━━━ PROVIDED RECORDS

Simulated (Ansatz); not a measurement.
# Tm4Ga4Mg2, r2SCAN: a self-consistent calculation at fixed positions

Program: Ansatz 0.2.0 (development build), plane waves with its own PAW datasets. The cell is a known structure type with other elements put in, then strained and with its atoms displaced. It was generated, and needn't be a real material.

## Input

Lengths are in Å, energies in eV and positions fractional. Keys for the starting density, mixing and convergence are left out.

━━━━━━

WORK TASK ▸ Start to finish, give the listing again exactly.

RESPONSE BOX ▸
Simulated (Ansatz); not a measurement.
# Tm4Ga4Mg2, r2SCAN: a self-consistent calculation at fixed positions

Program: Ansatz 0.2.0 (development build), plane waves with its own PAW datasets. The cell is a known structure type with other elements put in, then strained and with its atoms displaced. It was generated, and needn't be a real material.

## Input

Lengths are in Å, energies in eV and positions fractional. Keys for the starting density, mixing and convergence are left out.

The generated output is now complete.